◆ ACTION ITEM ◆
Would you write out the entries below, every one of them, exactly?

BEGIN

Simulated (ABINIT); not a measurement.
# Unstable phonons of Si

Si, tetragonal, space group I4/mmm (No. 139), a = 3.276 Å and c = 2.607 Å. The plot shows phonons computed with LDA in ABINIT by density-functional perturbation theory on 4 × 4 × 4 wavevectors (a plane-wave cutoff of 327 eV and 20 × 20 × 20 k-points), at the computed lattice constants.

END

◆ YOUR SOLUTION ◆
Simulated (ABINIT); not a measurement.
# Unstable phonons of Si

Si, tetragonal, space group I4/mmm (No. 139), a = 3.276 Å and c = 2.607 Å. The plot shows phonons computed with LDA in ABINIT by density-functional perturbation theory on 4 × 4 × 4 wavevectors (a plane-wave cutoff of 327 eV and 20 × 20 × 20 k-points), at the computed lattice constants.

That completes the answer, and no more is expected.